Work instruction:
Could you retype, exactly as written, every line from the top of the records through the line that contains "The number of"?

-- Opening Marker --
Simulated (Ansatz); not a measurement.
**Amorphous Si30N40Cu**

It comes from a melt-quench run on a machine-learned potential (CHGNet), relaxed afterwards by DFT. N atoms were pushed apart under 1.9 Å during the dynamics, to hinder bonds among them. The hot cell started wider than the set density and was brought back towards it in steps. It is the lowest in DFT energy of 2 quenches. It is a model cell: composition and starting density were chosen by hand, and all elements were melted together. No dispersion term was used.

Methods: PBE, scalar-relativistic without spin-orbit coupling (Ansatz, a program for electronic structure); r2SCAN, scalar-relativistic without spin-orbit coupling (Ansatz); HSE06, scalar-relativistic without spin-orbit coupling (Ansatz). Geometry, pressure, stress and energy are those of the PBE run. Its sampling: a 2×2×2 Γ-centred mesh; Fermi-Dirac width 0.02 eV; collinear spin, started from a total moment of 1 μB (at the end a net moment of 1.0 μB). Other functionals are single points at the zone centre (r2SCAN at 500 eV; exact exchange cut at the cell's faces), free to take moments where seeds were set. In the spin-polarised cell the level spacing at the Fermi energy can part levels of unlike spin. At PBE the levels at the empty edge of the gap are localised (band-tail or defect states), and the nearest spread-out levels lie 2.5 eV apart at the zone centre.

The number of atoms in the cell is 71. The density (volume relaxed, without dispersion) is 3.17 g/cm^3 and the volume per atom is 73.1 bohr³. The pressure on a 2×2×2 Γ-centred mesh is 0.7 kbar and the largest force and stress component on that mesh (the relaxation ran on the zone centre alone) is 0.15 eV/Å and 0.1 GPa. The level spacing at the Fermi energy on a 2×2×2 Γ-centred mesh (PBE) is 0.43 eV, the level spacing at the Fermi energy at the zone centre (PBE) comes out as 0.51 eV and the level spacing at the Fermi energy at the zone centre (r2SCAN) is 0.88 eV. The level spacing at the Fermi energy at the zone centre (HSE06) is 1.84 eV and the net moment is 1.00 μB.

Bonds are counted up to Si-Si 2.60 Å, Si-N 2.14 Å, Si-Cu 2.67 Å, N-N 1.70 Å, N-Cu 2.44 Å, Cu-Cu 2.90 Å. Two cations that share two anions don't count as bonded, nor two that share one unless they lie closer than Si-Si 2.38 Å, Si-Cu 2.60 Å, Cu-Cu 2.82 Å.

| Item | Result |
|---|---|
-- Closing Marker --

Written response:
Simulated (Ansatz); not a measurement.
**Amorphous Si30N40Cu**

It comes from a melt-quench run on a machine-learned potential (CHGNet), relaxed afterwards by DFT. N atoms were pushed apart under 1.9 Å during the dynamics, to hinder bonds among them. The hot cell started wider than the set density and was brought back towards it in steps. It is the lowest in DFT energy of 2 quenches. It is a model cell: composition and starting density were chosen by hand, and all elements were melted together. No dispersion term was used.

Methods: PBE, scalar-relativistic without spin-orbit coupling (Ansatz, a program for electronic structure); r2SCAN, scalar-relativistic without spin-orbit coupling (Ansatz); HSE06, scalar-relativistic without spin-orbit coupling (Ansatz). Geometry, pressure, stress and energy are those of the PBE run. Its sampling: a 2×2×2 Γ-centred mesh; Fermi-Dirac width 0.02 eV; collinear spin, started from a total moment of 1 μB (at the end a net moment of 1.0 μB). Other functionals are single points at the zone centre (r2SCAN at 500 eV; exact exchange cut at the cell's faces), free to take moments where seeds were set. In the spin-polarised cell the level spacing at the Fermi energy can part levels of unlike spin. At PBE the levels at the empty edge of the gap are localised (band-tail or defect states), and the nearest spread-out levels lie 2.5 eV apart at the zone centre.

The number of atoms in the cell is 71. The density (volume relaxed, without dispersion) is 3.17 g/cm^3 and the volume per atom is 73.1 bohr³. The pressure on a 2×2×2 Γ-centred mesh is 0.7 kbar and the largest force and stress component on that mesh (the relaxation ran on the zone centre alone) is 0.15 eV/Å and 0.1 GPa. The level spacing at the Fermi energy on a 2×2×2 Γ-centred mesh (PBE) is 0.43 eV, the level spacing at the Fermi energy at the zone centre (PBE) comes out as 0.51 eV and the level spacing at the Fermi energy at the zone centre (r2SCAN) is 0.88 eV. The level spacing at the Fermi energy at the zone centre (HSE06) is 1.84 eV and the net moment is 1.00 μB.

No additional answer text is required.